Data excerpts —
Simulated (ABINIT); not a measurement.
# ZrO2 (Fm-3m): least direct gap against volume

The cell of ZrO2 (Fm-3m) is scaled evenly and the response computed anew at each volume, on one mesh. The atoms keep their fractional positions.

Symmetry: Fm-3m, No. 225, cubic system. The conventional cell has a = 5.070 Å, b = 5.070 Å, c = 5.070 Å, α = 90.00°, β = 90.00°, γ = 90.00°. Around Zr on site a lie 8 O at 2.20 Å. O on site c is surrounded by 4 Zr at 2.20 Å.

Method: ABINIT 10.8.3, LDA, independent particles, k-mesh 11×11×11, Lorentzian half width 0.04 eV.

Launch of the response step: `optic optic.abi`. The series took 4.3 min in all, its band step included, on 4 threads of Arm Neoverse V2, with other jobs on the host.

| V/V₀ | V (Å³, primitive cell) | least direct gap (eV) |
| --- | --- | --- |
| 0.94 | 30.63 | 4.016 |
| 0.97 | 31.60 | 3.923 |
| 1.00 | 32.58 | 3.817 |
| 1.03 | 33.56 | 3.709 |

Action item —
What should be returned is the run of lines from the first line of the material through the line containing "Method: ABINIT 10.8.3, LDA, independent", exact and inclusive, and nothing else.

Expected answer —
Simulated (ABINIT); not a measurement.
# ZrO2 (Fm-3m): least direct gap against volume

The cell of ZrO2 (Fm-3m) is scaled evenly and the response computed anew at each volume, on one mesh. The atoms keep their fractional positions.

Symmetry: Fm-3m, No. 225, cubic system. The conventional cell has a = 5.070 Å, b = 5.070 Å, c = 5.070 Å, α = 90.00°, β = 90.00°, γ = 90.00°. Around Zr on site a lie 8 O at 2.20 Å. O on site c is surrounded by 4 Zr at 2.20 Å.

Method: ABINIT 10.8.3, LDA, independent particles, k-mesh 11×11×11, Lorentzian half width 0.04 eV.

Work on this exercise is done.